Records shown:
╭──

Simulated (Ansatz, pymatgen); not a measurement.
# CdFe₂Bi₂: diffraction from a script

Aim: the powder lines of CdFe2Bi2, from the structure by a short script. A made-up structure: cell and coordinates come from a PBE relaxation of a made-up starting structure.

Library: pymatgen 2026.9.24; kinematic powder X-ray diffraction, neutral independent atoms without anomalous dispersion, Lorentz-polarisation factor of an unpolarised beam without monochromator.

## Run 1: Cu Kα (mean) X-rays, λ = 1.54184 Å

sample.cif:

╰──

Activity: What's wanted is each line above, transcribed with nothing altered.

Written solution:
Simulated (Ansatz, pymatgen); not a measurement.
# CdFe₂Bi₂: diffraction from a script

Aim: the powder lines of CdFe2Bi2, from the structure by a short script. A made-up structure: cell and coordinates come from a PBE relaxation of a made-up starting structure.

Library: pymatgen 2026.9.24; kinematic powder X-ray diffraction, neutral independent atoms without anomalous dispersion, Lorentz-polarisation factor of an unpolarised beam without monochromator.

## Run 1: Cu Kα (mean) X-rays, λ = 1.54184 Å

sample.cif:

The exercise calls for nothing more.